Work request: Extract, unchanged, every line from the top of the material below through the line with "The same cell, functional, mesh", and no more.

■ ■ ■ ■ ■

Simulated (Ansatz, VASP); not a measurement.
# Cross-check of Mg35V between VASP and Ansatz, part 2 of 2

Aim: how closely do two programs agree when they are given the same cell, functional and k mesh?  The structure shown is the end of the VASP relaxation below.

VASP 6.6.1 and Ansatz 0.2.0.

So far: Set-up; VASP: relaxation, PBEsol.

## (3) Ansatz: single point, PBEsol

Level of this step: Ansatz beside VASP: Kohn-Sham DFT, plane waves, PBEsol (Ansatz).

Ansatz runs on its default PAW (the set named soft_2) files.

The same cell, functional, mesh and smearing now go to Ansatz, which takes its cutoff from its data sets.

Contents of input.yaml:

■ ■ ■ ■ ■

Task result:
Simulated (Ansatz, VASP); not a measurement.
# Cross-check of Mg35V between VASP and Ansatz, part 2 of 2

Aim: how closely do two programs agree when they are given the same cell, functional and k mesh?  The structure shown is the end of the VASP relaxation below.

VASP 6.6.1 and Ansatz 0.2.0.

So far: Set-up; VASP: relaxation, PBEsol.

## (3) Ansatz: single point, PBEsol

Level of this step: Ansatz beside VASP: Kohn-Sham DFT, plane waves, PBEsol (Ansatz).

Ansatz runs on its default PAW (the set named soft_2) files.

The same cell, functional, mesh and smearing now go to Ansatz, which takes its cutoff from its data sets.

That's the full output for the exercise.